- Data listing:
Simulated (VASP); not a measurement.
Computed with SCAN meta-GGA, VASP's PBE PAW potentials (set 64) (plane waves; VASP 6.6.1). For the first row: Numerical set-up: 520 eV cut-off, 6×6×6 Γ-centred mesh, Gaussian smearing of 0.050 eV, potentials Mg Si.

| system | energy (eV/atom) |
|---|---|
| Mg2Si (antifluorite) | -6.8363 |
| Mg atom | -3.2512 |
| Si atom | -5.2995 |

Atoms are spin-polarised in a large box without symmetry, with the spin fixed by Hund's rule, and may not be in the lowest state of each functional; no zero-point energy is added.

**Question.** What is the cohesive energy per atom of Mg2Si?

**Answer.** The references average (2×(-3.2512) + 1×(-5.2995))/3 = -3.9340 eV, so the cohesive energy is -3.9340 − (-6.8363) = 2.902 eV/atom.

- Action item:
Reproduce exactly the section above that begins at the line containing "Atoms are spin-polarised" and ends at the line containing "atom of Mg2Si?", leaving out all other lines.

- Task answer:
Atoms are spin-polarised in a large box without symmetry, with the spin fixed by Hund's rule, and may not be in the lowest state of each functional; no zero-point energy is added.

**Question.** What is the cohesive energy per atom of Mg2Si?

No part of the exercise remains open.